*** Opening of Material provided ***
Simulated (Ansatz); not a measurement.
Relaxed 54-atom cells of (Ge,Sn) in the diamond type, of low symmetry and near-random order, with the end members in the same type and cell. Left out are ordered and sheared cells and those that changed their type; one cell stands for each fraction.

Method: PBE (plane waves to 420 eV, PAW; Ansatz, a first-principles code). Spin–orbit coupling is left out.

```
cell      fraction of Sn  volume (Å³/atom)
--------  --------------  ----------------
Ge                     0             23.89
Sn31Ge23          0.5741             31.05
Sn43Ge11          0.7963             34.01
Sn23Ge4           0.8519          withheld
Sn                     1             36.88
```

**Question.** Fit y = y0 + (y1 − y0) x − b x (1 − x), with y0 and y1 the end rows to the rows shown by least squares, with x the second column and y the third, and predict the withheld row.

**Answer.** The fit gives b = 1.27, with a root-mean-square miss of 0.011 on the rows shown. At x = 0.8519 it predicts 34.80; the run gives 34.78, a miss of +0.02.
*** Close of Material provided ***

Exercise
Set down, from the entries above, exactly the lines from the one with "Method: PBE (plane" up to and including the one with "the withheld row.", and no other lines.

Expected answer
Method: PBE (plane waves to 420 eV, PAW; Ansatz, a first-principles code). Spin–orbit coupling is left out.

```
cell      fraction of Sn  volume (Å³/atom)
--------  --------------  ----------------
Ge                     0             23.89
Sn31Ge23          0.5741             31.05
Sn43Ge11          0.7963             34.01
Sn23Ge4           0.8519          withheld
Sn                     1             36.88
```

**Question.** Fit y = y0 + (y1 − y0) x − b x (1 − x), with y0 and y1 the end rows to the rows shown by least squares, with x the second column and y the third, and predict the withheld row.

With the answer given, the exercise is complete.